### ACTIVITY
Write out all of the entries below word for word.

### RECORDED INFORMATION
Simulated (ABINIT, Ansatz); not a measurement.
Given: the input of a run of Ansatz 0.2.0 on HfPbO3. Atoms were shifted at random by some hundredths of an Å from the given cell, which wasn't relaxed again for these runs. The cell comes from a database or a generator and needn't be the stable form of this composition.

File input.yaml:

### TASK RESPONSE
Simulated (ABINIT, Ansatz); not a measurement.
Given: the input of a run of Ansatz 0.2.0 on HfPbO3. Atoms were shifted at random by some hundredths of an Å from the given cell, which wasn't relaxed again for these runs. The cell comes from a database or a generator and needn't be the stable form of this composition.

File input.yaml:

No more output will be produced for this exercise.